*** Opening Data extract ***
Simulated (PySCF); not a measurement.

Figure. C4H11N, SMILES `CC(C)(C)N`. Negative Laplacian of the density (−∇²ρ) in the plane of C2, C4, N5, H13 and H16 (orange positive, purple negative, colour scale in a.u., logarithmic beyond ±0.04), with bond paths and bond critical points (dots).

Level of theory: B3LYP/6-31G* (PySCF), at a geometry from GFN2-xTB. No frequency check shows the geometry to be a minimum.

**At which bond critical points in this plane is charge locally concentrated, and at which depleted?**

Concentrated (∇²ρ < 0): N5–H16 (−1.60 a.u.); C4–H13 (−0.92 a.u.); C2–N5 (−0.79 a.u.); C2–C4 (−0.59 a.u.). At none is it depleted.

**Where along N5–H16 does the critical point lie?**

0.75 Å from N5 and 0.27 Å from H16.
*** Closing Data extract ***

> **Assignment**
In the listing above, locate the line containing "at which depleted?**" and the line containing "critical point lie?**", then transcribe both and every line between them verbatim.

> **Result**
**At which bond critical points in this plane is charge locally concentrated, and at which depleted?**

Concentrated (∇²ρ < 0): N5–H16 (−1.60 a.u.); C4–H13 (−0.92 a.u.); C2–N5 (−0.79 a.u.); C2–C4 (−0.59 a.u.). At none is it depleted.

**Where along N5–H16 does the critical point lie?**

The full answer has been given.